Data listing:
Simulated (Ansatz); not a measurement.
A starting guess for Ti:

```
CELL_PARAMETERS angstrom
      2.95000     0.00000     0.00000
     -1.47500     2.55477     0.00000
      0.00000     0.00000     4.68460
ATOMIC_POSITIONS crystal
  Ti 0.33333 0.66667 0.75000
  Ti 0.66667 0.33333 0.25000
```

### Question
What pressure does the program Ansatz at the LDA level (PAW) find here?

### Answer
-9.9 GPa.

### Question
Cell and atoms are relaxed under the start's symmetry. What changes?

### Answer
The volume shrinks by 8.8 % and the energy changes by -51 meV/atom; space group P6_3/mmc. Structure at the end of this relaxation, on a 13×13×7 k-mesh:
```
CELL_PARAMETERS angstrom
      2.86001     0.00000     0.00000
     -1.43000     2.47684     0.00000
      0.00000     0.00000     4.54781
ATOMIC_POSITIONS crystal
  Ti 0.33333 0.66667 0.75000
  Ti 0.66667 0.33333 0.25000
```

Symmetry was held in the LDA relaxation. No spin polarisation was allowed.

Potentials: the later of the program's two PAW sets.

Brief: Write the data back out verbatim.

Exercise output:
Simulated (Ansatz); not a measurement.
A starting guess for Ti:

```
CELL_PARAMETERS angstrom
      2.95000     0.00000     0.00000
     -1.47500     2.55477     0.00000
      0.00000     0.00000     4.68460
ATOMIC_POSITIONS crystal
  Ti 0.33333 0.66667 0.75000
  Ti 0.66667 0.33333 0.25000
```

### Question
What pressure does the program Ansatz at the LDA level (PAW) find here?

### Answer
-9.9 GPa.

### Question
Cell and atoms are relaxed under the start's symmetry. What changes?

### Answer
The volume shrinks by 8.8 % and the energy changes by -51 meV/atom; space group P6_3/mmc. Structure at the end of this relaxation, on a 13×13×7 k-mesh:
```
CELL_PARAMETERS angstrom
      2.86001     0.00000     0.00000
     -1.43000     2.47684     0.00000
      0.00000     0.00000     4.54781
ATOMIC_POSITIONS crystal
  Ti 0.33333 0.66667 0.75000
  Ti 0.66667 0.33333 0.25000
```

Symmetry was held in the LDA relaxation. No spin polarisation was allowed.

Potentials: the later of the program's two PAW sets.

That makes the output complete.